┄┄┄┄┄┄
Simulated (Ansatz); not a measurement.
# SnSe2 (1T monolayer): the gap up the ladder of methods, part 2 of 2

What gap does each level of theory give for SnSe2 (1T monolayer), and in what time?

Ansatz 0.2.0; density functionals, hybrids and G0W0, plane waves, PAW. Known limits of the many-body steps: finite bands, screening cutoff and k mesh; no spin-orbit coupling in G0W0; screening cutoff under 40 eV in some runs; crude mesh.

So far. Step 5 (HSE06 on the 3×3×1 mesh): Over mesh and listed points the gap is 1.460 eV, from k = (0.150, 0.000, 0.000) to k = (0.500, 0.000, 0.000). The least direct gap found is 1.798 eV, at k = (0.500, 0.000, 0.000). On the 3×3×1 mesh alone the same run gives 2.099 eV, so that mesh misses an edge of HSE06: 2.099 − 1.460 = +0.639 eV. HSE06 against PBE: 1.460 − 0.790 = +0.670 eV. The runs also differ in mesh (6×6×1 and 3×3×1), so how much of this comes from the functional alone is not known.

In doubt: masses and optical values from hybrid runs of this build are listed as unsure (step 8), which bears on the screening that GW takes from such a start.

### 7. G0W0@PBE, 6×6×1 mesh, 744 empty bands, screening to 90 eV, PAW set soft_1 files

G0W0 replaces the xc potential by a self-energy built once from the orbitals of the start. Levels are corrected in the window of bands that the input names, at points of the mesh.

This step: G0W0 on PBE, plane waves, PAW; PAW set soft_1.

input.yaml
┄┄┄┄┄┄

**Work request**
Transcribe the entries exactly.

**Response box**
Simulated (Ansatz); not a measurement.
# SnSe2 (1T monolayer): the gap up the ladder of methods, part 2 of 2

What gap does each level of theory give for SnSe2 (1T monolayer), and in what time?

Ansatz 0.2.0; density functionals, hybrids and G0W0, plane waves, PAW. Known limits of the many-body steps: finite bands, screening cutoff and k mesh; no spin-orbit coupling in G0W0; screening cutoff under 40 eV in some runs; crude mesh.

So far. Step 5 (HSE06 on the 3×3×1 mesh): Over mesh and listed points the gap is 1.460 eV, from k = (0.150, 0.000, 0.000) to k = (0.500, 0.000, 0.000). The least direct gap found is 1.798 eV, at k = (0.500, 0.000, 0.000). On the 3×3×1 mesh alone the same run gives 2.099 eV, so that mesh misses an edge of HSE06: 2.099 − 1.460 = +0.639 eV. HSE06 against PBE: 1.460 − 0.790 = +0.670 eV. The runs also differ in mesh (6×6×1 and 3×3×1), so how much of this comes from the functional alone is not known.

In doubt: masses and optical values from hybrid runs of this build are listed as unsure (step 8), which bears on the screening that GW takes from such a start.

### 7. G0W0@PBE, 6×6×1 mesh, 744 empty bands, screening to 90 eV, PAW set soft_1 files

G0W0 replaces the xc potential by a self-energy built once from the orbitals of the start. Levels are corrected in the window of bands that the input names, at points of the mesh.

This step: G0W0 on PBE, plane waves, PAW; PAW set soft_1.

input.yaml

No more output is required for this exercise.